### EXTRACTED INFORMATION
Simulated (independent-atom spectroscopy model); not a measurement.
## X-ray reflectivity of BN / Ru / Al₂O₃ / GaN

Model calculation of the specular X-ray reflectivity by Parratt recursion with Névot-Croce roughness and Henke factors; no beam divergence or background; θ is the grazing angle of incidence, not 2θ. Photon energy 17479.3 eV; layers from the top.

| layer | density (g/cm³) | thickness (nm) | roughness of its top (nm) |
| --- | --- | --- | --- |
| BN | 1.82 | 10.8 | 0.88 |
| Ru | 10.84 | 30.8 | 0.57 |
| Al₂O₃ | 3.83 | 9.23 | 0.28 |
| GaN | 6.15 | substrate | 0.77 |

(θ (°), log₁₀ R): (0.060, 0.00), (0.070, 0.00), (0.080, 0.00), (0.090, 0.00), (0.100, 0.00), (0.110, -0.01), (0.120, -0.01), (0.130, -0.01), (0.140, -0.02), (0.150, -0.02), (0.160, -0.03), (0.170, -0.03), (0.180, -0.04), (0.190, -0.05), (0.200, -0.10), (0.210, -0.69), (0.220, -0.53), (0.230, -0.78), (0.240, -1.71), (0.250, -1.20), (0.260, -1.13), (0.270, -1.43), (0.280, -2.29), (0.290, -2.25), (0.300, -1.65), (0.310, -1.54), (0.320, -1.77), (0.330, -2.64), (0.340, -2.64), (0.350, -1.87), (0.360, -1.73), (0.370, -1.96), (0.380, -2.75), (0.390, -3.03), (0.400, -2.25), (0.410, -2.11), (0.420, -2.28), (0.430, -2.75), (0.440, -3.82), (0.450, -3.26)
######

▸ **REQUIREMENT**
Return the listing in full, matching each word exactly.

▸ **EXERCISE RESULT**
Simulated (independent-atom spectroscopy model); not a measurement.
## X-ray reflectivity of BN / Ru / Al₂O₃ / GaN

Model calculation of the specular X-ray reflectivity by Parratt recursion with Névot-Croce roughness and Henke factors; no beam divergence or background; θ is the grazing angle of incidence, not 2θ. Photon energy 17479.3 eV; layers from the top.

| layer | density (g/cm³) | thickness (nm) | roughness of its top (nm) |
| --- | --- | --- | --- |
| BN | 1.82 | 10.8 | 0.88 |
| Ru | 10.84 | 30.8 | 0.57 |
| Al₂O₃ | 3.83 | 9.23 | 0.28 |
| GaN | 6.15 | substrate | 0.77 |

(θ (°), log₁₀ R): (0.060, 0.00), (0.070, 0.00), (0.080, 0.00), (0.090, 0.00), (0.100, 0.00), (0.110, -0.01), (0.120, -0.01), (0.130, -0.01), (0.140, -0.02), (0.150, -0.02), (0.160, -0.03), (0.170, -0.03), (0.180, -0.04), (0.190, -0.05), (0.200, -0.10), (0.210, -0.69), (0.220, -0.53), (0.230, -0.78), (0.240, -1.71), (0.250, -1.20), (0.260, -1.13), (0.270, -1.43), (0.280, -2.29), (0.290, -2.25), (0.300, -1.65), (0.310, -1.54), (0.320, -1.77), (0.330, -2.64), (0.340, -2.64), (0.350, -1.87), (0.360, -1.73), (0.370, -1.96), (0.380, -2.75), (0.390, -3.03), (0.400, -2.25), (0.410, -2.11), (0.420, -2.28), (0.430, -2.75), (0.440, -3.82), (0.450, -3.26)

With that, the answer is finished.